+++ LISTED ENTRIES

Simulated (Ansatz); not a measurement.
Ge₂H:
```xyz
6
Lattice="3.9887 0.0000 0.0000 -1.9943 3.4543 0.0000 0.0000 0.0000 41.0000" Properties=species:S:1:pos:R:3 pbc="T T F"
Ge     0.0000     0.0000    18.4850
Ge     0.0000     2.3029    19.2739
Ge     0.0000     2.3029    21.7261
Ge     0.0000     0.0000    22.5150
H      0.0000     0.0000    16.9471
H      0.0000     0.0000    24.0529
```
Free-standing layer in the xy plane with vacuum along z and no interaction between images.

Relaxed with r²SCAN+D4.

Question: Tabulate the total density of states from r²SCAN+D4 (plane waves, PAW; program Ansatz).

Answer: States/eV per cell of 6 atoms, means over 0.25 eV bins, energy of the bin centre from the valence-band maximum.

++++++

§ ASSIGNMENT: Write out exactly the lines that fall from the line with "Relaxed with r²SCAN+D4." to the line with "Question: Tabulate the" in the records above, keeping both ends.

§ EXERCISE OUTPUT:
Relaxed with r²SCAN+D4.

Question: Tabulate the total density of states from r²SCAN+D4 (plane waves, PAW; program Ansatz).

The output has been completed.